▶ _ACTION ITEM_:
Write each entry down again precisely, skipping nothing.

**** PROVIDED DATA ****

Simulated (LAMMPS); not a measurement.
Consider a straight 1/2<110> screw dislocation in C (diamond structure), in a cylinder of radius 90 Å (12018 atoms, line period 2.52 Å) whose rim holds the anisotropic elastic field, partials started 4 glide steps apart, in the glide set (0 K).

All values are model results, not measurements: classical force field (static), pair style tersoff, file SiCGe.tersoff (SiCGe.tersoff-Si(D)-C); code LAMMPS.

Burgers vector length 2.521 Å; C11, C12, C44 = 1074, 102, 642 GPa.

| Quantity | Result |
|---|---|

****

▶ _PROBLEM SOLUTION_:
Simulated (LAMMPS); not a measurement.
Consider a straight 1/2<110> screw dislocation in C (diamond structure), in a cylinder of radius 90 Å (12018 atoms, line period 2.52 Å) whose rim holds the anisotropic elastic field, partials started 4 glide steps apart, in the glide set (0 K).

All values are model results, not measurements: classical force field (static), pair style tersoff, file SiCGe.tersoff (SiCGe.tersoff-Si(D)-C); code LAMMPS.

Burgers vector length 2.521 Å; C11, C12, C44 = 1074, 102, 642 GPa.

| Quantity | Result |
|---|---|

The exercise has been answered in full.